> **Task item**: Copy out the listing beneath, missing nothing.

*** Entries supplied ***

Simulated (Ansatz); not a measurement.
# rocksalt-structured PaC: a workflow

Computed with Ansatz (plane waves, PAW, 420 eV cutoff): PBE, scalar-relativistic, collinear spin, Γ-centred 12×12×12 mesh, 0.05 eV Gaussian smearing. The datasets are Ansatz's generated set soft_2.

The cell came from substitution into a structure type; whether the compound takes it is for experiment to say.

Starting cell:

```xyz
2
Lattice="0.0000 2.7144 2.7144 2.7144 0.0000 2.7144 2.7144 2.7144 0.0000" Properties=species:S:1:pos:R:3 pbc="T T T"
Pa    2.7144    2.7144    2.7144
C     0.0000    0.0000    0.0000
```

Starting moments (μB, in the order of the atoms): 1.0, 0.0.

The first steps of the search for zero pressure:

***

> **Written solution**:
Simulated (Ansatz); not a measurement.
# rocksalt-structured PaC: a workflow

Computed with Ansatz (plane waves, PAW, 420 eV cutoff): PBE, scalar-relativistic, collinear spin, Γ-centred 12×12×12 mesh, 0.05 eV Gaussian smearing. The datasets are Ansatz's generated set soft_2.

The cell came from substitution into a structure type; whether the compound takes it is for experiment to say.

Starting cell:

```xyz
2
Lattice="0.0000 2.7144 2.7144 2.7144 0.0000 2.7144 2.7144 2.7144 0.0000" Properties=species:S:1:pos:R:3 pbc="T T T"
Pa    2.7144    2.7144    2.7144
C     0.0000    0.0000    0.0000
```

Starting moments (μB, in the order of the atoms): 1.0, 0.0.

The first steps of the search for zero pressure:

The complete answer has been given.